◆ **Work instruction**
Write out the entries below exactly. End with the line that contains "HCl is added".

====== Data under study

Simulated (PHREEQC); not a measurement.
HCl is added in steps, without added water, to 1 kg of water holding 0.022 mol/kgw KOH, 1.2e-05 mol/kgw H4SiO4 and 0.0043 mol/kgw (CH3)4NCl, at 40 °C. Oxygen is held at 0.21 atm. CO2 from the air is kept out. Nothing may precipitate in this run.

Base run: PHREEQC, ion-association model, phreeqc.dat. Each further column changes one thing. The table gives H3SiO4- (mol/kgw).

============

◆ **Written reply**
Simulated (PHREEQC); not a measurement.
HCl is added in steps, without added water, to 1 kg of water holding 0.022 mol/kgw KOH, 1.2e-05 mol/kgw H4SiO4 and 0.0043 mol/kgw (CH3)4NCl, at 40 °C. Oxygen is held at 0.21 atm. CO2 from the air is kept out. Nothing may precipitate in this run.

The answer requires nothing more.